Stored data
################
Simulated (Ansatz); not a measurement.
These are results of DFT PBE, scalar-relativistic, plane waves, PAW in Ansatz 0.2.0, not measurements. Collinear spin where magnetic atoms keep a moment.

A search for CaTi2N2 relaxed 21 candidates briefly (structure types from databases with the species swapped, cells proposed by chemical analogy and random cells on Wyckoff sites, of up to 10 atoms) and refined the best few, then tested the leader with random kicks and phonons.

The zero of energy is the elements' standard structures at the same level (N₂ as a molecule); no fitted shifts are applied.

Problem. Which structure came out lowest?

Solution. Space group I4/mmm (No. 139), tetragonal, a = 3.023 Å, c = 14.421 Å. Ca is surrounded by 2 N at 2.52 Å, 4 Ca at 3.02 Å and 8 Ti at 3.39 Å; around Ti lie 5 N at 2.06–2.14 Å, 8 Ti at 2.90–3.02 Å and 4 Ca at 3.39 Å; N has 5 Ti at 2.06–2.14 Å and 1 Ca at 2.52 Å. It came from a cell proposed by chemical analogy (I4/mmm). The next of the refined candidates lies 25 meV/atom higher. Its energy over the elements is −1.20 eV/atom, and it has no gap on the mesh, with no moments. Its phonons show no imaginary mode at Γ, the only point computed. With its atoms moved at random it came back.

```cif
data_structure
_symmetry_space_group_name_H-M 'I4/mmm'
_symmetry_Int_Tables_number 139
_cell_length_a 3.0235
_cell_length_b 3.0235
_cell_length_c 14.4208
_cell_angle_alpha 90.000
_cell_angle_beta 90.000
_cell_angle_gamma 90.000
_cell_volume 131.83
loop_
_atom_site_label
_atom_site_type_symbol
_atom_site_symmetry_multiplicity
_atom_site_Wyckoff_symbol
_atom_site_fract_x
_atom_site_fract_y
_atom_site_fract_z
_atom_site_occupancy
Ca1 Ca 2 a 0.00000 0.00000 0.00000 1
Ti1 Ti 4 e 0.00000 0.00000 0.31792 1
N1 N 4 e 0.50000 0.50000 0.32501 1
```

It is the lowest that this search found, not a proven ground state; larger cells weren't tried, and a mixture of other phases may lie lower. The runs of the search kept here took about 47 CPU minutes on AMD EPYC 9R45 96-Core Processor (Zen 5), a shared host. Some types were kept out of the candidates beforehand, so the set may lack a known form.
################

Assignment
Copy the lines above exactly, beginning at the line that has "These are results" and stopping after the line that has "Problem. Which structure came out lowest?", and omit the rest.

Reply
These are results of DFT PBE, scalar-relativistic, plane waves, PAW in Ansatz 0.2.0, not measurements. Collinear spin where magnetic atoms keep a moment.

A search for CaTi2N2 relaxed 21 candidates briefly (structure types from databases with the species swapped, cells proposed by chemical analogy and random cells on Wyckoff sites, of up to 10 atoms) and refined the best few, then tested the leader with random kicks and phonons.

The zero of energy is the elements' standard structures at the same level (N₂ as a molecule); no fitted shifts are applied.

Problem. Which structure came out lowest?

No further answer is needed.